ASSIGNMENT - Up to and including the line with "Model calculation of", copy the records below exactly from their first line.

***** LISTED ENTRIES *****

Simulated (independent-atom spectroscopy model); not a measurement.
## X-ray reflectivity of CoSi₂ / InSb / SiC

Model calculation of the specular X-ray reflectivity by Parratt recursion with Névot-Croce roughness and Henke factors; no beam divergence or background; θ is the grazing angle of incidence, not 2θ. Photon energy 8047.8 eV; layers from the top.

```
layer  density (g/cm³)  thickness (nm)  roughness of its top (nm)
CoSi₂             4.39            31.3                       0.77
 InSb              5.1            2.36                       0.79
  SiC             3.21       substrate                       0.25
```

*****

WRITTEN ANSWER -
Simulated (independent-atom spectroscopy model); not a measurement.
## X-ray reflectivity of CoSi₂ / InSb / SiC

Model calculation of the specular X-ray reflectivity by Parratt recursion with Névot-Croce roughness and Henke factors; no beam divergence or background; θ is the grazing angle of incidence, not 2θ. Photon energy 8047.8 eV; layers from the top.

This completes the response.